Data listing:
═══
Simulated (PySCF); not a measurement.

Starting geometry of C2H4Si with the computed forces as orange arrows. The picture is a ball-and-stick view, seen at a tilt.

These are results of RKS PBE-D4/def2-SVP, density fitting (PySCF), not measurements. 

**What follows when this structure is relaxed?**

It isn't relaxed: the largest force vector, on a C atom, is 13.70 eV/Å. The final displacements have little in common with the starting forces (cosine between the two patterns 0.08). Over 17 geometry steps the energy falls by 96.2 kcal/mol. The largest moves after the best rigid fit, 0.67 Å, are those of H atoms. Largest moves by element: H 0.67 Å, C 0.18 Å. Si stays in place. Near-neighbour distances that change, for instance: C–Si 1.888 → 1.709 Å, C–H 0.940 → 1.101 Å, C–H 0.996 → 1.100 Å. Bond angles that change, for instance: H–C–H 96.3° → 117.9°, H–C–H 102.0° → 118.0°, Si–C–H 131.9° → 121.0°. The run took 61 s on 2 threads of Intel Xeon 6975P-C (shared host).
═══

Activity:
Make an exact copy of the material above.

Result:
Simulated (PySCF); not a measurement.

Starting geometry of C2H4Si with the computed forces as orange arrows. The picture is a ball-and-stick view, seen at a tilt.

These are results of RKS PBE-D4/def2-SVP, density fitting (PySCF), not measurements. 

**What follows when this structure is relaxed?**

It isn't relaxed: the largest force vector, on a C atom, is 13.70 eV/Å. The final displacements have little in common with the starting forces (cosine between the two patterns 0.08). Over 17 geometry steps the energy falls by 96.2 kcal/mol. The largest moves after the best rigid fit, 0.67 Å, are those of H atoms. Largest moves by element: H 0.67 Å, C 0.18 Å. Si stays in place. Near-neighbour distances that change, for instance: C–Si 1.888 → 1.709 Å, C–H 0.940 → 1.101 Å, C–H 0.996 → 1.100 Å. Bond angles that change, for instance: H–C–H 96.3° → 117.9°, H–C–H 102.0° → 118.0°, Si–C–H 131.9° → 121.0°. The run took 61 s on 2 threads of Intel Xeon 6975P-C (shared host).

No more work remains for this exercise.